### [Required action]
An exact repetition of the listing is required.

### [Record set]
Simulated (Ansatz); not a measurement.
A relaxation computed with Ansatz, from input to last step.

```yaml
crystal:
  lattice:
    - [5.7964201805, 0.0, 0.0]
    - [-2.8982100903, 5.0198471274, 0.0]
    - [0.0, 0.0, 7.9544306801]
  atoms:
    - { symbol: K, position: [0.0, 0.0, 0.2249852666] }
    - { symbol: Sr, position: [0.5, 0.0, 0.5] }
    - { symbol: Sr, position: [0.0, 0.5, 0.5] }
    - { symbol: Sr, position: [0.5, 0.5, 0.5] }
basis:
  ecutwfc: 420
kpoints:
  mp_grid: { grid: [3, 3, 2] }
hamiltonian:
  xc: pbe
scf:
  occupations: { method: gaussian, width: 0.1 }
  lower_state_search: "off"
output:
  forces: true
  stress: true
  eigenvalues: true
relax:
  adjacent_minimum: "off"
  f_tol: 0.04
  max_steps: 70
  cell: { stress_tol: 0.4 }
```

### [Written solution]
Simulated (Ansatz); not a measurement.
A relaxation computed with Ansatz, from input to last step.

```yaml
crystal:
  lattice:
    - [5.7964201805, 0.0, 0.0]
    - [-2.8982100903, 5.0198471274, 0.0]
    - [0.0, 0.0, 7.9544306801]
  atoms:
    - { symbol: K, position: [0.0, 0.0, 0.2249852666] }
    - { symbol: Sr, position: [0.5, 0.0, 0.5] }
    - { symbol: Sr, position: [0.0, 0.5, 0.5] }
    - { symbol: Sr, position: [0.5, 0.5, 0.5] }
basis:
  ecutwfc: 420
kpoints:
  mp_grid: { grid: [3, 3, 2] }
hamiltonian:
  xc: pbe
scf:
  occupations: { method: gaussian, width: 0.1 }
  lower_state_search: "off"
output:
  forces: true
  stress: true
  eigenvalues: true
relax:
  adjacent_minimum: "off"
  f_tol: 0.04
  max_steps: 70
  cell: { stress_tol: 0.4 }
```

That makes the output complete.